◆ PROVIDED INFORMATION ◆
----------------

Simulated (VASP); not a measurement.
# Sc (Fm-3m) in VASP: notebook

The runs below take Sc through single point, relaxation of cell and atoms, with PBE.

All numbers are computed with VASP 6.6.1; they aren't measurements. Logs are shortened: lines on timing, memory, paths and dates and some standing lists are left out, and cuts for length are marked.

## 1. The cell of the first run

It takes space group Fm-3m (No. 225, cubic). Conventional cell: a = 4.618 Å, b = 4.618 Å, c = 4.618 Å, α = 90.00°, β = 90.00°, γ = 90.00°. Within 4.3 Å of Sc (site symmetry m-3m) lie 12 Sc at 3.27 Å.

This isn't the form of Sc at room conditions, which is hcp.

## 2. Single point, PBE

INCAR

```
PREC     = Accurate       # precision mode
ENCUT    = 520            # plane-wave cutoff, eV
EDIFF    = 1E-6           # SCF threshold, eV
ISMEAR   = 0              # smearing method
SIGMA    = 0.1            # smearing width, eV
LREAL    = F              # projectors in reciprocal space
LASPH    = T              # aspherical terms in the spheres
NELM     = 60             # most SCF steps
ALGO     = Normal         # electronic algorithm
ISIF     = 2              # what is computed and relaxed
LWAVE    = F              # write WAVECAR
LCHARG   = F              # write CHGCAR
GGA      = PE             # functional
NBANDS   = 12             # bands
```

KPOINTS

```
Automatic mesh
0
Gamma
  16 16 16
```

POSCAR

----------------

Given the data above, transcribe exactly the lines from the one containing "All numbers are" down to the one containing "## 1. The cell of the first run", and no others.

◆ EXERCISE ANSWER ◆
All numbers are computed with VASP 6.6.1; they aren't measurements. Logs are shortened: lines on timing, memory, paths and dates and some standing lists are left out, and cuts for length are marked.

## 1. The cell of the first run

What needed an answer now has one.